◆ Work request: Print the first line of the data below and every one after it, through the line containing "in the run?", exactly as written.

◆ Supplied records:
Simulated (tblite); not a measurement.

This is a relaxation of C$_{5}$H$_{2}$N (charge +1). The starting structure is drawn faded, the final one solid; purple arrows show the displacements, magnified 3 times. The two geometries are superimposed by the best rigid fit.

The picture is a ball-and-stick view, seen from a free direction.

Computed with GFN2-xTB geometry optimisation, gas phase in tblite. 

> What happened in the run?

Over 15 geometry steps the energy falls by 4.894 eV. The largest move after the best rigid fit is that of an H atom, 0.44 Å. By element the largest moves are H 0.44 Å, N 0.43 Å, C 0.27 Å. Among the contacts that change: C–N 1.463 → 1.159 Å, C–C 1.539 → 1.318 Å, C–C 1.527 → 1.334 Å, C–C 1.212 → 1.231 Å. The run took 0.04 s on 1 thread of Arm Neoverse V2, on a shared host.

◆ Exercise response:
Simulated (tblite); not a measurement.

This is a relaxation of C$_{5}$H$_{2}$N (charge +1). The starting structure is drawn faded, the final one solid; purple arrows show the displacements, magnified 3 times. The two geometries are superimposed by the best rigid fit.

The picture is a ball-and-stick view, seen from a free direction.

Computed with GFN2-xTB geometry optimisation, gas phase in tblite. 

> What happened in the run?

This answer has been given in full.